ACTION ITEM
Everything in the data below should be restated word for word.

·····

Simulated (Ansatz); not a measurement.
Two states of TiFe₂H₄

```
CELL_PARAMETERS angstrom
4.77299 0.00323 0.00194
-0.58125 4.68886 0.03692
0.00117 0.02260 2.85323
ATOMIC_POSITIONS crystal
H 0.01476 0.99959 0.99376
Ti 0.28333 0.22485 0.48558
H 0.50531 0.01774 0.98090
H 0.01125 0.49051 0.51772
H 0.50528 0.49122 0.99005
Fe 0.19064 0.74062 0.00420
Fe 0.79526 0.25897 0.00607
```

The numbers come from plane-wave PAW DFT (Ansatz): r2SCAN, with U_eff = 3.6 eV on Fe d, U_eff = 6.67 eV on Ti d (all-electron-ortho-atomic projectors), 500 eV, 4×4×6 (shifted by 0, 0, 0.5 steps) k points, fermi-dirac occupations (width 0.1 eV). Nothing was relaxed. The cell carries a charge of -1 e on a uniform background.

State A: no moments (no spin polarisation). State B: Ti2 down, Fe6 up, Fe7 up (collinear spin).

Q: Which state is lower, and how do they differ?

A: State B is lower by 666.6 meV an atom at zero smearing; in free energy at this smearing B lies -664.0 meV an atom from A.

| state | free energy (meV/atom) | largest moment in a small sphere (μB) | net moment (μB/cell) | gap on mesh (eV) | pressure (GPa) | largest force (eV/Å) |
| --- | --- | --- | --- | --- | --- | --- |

·····

RESPONSE BOX
Simulated (Ansatz); not a measurement.
Two states of TiFe₂H₄

```
CELL_PARAMETERS angstrom
4.77299 0.00323 0.00194
-0.58125 4.68886 0.03692
0.00117 0.02260 2.85323
ATOMIC_POSITIONS crystal
H 0.01476 0.99959 0.99376
Ti 0.28333 0.22485 0.48558
H 0.50531 0.01774 0.98090
H 0.01125 0.49051 0.51772
H 0.50528 0.49122 0.99005
Fe 0.19064 0.74062 0.00420
Fe 0.79526 0.25897 0.00607
```

The numbers come from plane-wave PAW DFT (Ansatz): r2SCAN, with U_eff = 3.6 eV on Fe d, U_eff = 6.67 eV on Ti d (all-electron-ortho-atomic projectors), 500 eV, 4×4×6 (shifted by 0, 0, 0.5 steps) k points, fermi-dirac occupations (width 0.1 eV). Nothing was relaxed. The cell carries a charge of -1 e on a uniform background.

State A: no moments (no spin polarisation). State B: Ti2 down, Fe6 up, Fe7 up (collinear spin).

Q: Which state is lower, and how do they differ?

A: State B is lower by 666.6 meV an atom at zero smearing; in free energy at this smearing B lies -664.0 meV an atom from A.

| state | free energy (meV/atom) | largest moment in a small sphere (μB) | net moment (μB/cell) | gap on mesh (eV) | pressure (GPa) | largest force (eV/Å) |
| --- | --- | --- | --- | --- | --- | --- |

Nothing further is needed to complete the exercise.